### SOURCE MATERIAL
[Start of Attachment]
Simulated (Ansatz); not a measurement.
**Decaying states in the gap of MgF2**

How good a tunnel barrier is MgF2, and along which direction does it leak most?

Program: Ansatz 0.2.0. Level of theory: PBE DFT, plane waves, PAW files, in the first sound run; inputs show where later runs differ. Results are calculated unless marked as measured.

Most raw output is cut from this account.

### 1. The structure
[End of Attachment]

### WORK ITEM
Write out the material from the first line to the last, exactly.

### RESULT
Simulated (Ansatz); not a measurement.
**Decaying states in the gap of MgF2**

How good a tunnel barrier is MgF2, and along which direction does it leak most?

Program: Ansatz 0.2.0. Level of theory: PBE DFT, plane waves, PAW files, in the first sound run; inputs show where later runs differ. Results are calculated unless marked as measured.

Most raw output is cut from this account.

### 1. The structure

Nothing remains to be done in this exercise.